> _Required action_: Word for word, set down every record that appears below.

(Entries shown)

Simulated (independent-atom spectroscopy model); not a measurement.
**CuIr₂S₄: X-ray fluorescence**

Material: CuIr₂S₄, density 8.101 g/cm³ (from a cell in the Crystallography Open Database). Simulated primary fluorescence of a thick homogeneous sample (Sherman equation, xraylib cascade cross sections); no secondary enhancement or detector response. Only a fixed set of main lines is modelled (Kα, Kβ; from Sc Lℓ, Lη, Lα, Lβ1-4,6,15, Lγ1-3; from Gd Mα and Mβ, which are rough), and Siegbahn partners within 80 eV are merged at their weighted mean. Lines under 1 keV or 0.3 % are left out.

(End Entries shown)

> _Reply_:
Simulated (independent-atom spectroscopy model); not a measurement.
**CuIr₂S₄: X-ray fluorescence**

Material: CuIr₂S₄, density 8.101 g/cm³ (from a cell in the Crystallography Open Database). Simulated primary fluorescence of a thick homogeneous sample (Sherman equation, xraylib cascade cross sections); no secondary enhancement or detector response. Only a fixed set of main lines is modelled (Kα, Kβ; from Sc Lℓ, Lη, Lα, Lβ1-4,6,15, Lγ1-3; from Gd Mα and Mβ, which are rough), and Siegbahn partners within 80 eV are merged at their weighted mean. Lines under 1 keV or 0.3 % are left out.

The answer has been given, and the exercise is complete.